========================

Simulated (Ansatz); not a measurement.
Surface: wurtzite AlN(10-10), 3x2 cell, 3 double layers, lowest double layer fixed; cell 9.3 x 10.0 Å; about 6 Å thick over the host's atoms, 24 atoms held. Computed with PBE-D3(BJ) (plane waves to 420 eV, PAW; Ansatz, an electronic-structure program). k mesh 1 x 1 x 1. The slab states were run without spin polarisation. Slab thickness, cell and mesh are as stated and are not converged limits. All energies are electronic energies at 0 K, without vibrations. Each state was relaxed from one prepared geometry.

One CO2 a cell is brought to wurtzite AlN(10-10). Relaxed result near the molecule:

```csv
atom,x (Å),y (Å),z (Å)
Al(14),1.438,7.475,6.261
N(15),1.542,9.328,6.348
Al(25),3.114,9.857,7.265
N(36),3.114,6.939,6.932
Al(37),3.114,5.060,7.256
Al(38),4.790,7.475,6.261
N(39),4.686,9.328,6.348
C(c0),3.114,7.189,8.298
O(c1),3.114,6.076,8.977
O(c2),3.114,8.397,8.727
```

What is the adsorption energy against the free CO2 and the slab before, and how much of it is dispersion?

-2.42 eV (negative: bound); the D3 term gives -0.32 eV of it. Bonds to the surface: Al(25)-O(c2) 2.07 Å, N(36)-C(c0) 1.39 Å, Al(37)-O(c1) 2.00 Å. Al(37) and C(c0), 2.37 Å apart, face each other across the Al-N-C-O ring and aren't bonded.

========================

ACTIVITY: What are the lines, exactly as written above, from the line with "One CO2 a cell" to the line with "What is the", both included? Output only those.

EXPECTED ANSWER:
One CO2 a cell is brought to wurtzite AlN(10-10). Relaxed result near the molecule:

```csv
atom,x (Å),y (Å),z (Å)
Al(14),1.438,7.475,6.261
N(15),1.542,9.328,6.348
Al(25),3.114,9.857,7.265
N(36),3.114,6.939,6.932
Al(37),3.114,5.060,7.256
Al(38),4.790,7.475,6.261
N(39),4.686,9.328,6.348
C(c0),3.114,7.189,8.298
O(c1),3.114,6.076,8.977
O(c2),3.114,8.397,8.727
```

What is the adsorption energy against the free CO2 and the slab before, and how much of it is dispersion?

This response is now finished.